• DATA FOR REVIEW
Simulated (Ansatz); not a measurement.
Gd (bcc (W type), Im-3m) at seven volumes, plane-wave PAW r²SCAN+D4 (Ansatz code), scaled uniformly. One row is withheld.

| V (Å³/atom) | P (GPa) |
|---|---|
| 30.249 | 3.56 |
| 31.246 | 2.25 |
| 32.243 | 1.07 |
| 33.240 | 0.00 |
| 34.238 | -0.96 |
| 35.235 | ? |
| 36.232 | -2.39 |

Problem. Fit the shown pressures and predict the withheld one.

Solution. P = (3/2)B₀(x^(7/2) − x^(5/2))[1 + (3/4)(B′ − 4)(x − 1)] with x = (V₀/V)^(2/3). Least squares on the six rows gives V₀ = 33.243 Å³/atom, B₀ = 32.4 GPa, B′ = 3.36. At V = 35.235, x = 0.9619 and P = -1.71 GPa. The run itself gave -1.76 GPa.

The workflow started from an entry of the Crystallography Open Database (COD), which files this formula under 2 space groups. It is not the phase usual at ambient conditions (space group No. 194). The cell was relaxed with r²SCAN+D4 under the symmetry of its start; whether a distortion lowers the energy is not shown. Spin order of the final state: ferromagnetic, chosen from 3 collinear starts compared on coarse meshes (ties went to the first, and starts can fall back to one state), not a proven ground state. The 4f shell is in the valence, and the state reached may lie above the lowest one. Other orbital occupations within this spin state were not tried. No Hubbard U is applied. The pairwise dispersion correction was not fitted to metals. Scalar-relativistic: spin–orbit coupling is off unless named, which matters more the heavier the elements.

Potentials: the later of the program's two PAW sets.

• WORK REQUEST
Your answer should be the exact lines above from the one with "36.232 | -2.39 |" through the one with "Solution. P = (3/2)B₀(x^(7/2)", both included, and nothing besides.

• YOUR SOLUTION
| 36.232 | -2.39 |

Problem. Fit the shown pressures and predict the withheld one.

Solution. P = (3/2)B₀(x^(7/2) − x^(5/2))[1 + (3/4)(B′ − 4)(x − 1)] with x = (V₀/V)^(2/3). Least squares on the six rows gives V₀ = 33.243 Å³/atom, B₀ = 32.4 GPa, B′ = 3.36. At V = 35.235, x = 0.9619 and P = -1.71 GPa. The run itself gave -1.76 GPa.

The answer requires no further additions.